__Data listing__.
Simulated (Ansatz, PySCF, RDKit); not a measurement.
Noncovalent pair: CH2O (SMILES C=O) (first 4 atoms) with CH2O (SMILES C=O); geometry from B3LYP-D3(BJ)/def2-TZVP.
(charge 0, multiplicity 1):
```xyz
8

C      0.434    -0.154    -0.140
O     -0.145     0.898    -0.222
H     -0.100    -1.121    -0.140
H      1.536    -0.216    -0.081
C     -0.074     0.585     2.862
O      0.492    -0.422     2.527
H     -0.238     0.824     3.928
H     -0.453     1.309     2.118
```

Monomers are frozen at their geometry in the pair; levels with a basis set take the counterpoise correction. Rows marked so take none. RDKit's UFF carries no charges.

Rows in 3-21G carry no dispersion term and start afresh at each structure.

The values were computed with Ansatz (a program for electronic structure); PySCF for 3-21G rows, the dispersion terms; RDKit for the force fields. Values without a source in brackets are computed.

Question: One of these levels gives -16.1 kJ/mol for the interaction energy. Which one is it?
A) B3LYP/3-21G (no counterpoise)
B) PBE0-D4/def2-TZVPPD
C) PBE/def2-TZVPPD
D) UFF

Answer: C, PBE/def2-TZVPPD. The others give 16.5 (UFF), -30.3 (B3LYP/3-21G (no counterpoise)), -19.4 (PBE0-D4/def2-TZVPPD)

__Work task__. Could you print all of the data above once more, unaltered?

__Answer box__.
Simulated (Ansatz, PySCF, RDKit); not a measurement.
Noncovalent pair: CH2O (SMILES C=O) (first 4 atoms) with CH2O (SMILES C=O); geometry from B3LYP-D3(BJ)/def2-TZVP.
(charge 0, multiplicity 1):
```xyz
8

C      0.434    -0.154    -0.140
O     -0.145     0.898    -0.222
H     -0.100    -1.121    -0.140
H      1.536    -0.216    -0.081
C     -0.074     0.585     2.862
O      0.492    -0.422     2.527
H     -0.238     0.824     3.928
H     -0.453     1.309     2.118
```

Monomers are frozen at their geometry in the pair; levels with a basis set take the counterpoise correction. Rows marked so take none. RDKit's UFF carries no charges.

Rows in 3-21G carry no dispersion term and start afresh at each structure.

The values were computed with Ansatz (a program for electronic structure); PySCF for 3-21G rows, the dispersion terms; RDKit for the force fields. Values without a source in brackets are computed.

Question: One of these levels gives -16.1 kJ/mol for the interaction energy. Which one is it?
A) B3LYP/3-21G (no counterpoise)
B) PBE0-D4/def2-TZVPPD
C) PBE/def2-TZVPPD
D) UFF

Answer: C, PBE/def2-TZVPPD. The others give 16.5 (UFF), -30.3 (B3LYP/3-21G (no counterpoise)), -19.4 (PBE0-D4/def2-TZVPPD)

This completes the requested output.